################

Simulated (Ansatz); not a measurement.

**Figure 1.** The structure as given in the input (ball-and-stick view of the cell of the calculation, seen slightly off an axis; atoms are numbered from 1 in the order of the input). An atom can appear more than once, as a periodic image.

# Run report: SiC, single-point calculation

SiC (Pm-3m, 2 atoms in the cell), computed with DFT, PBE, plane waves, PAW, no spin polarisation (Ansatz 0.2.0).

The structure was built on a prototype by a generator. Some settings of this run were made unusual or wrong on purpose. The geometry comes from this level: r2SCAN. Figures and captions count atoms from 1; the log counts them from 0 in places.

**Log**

################

Quote exactly the first line of the data and every line after it through the one holding "The structure was".

Simulated (Ansatz); not a measurement.

**Figure 1.** The structure as given in the input (ball-and-stick view of the cell of the calculation, seen slightly off an axis; atoms are numbered from 1 in the order of the input). An atom can appear more than once, as a periodic image.

# Run report: SiC, single-point calculation

SiC (Pm-3m, 2 atoms in the cell), computed with DFT, PBE, plane waves, PAW, no spin polarisation (Ansatz 0.2.0).

The structure was built on a prototype by a generator. Some settings of this run were made unusual or wrong on purpose. The geometry comes from this level: r2SCAN. Figures and captions count atoms from 1; the log counts them from 0 in places.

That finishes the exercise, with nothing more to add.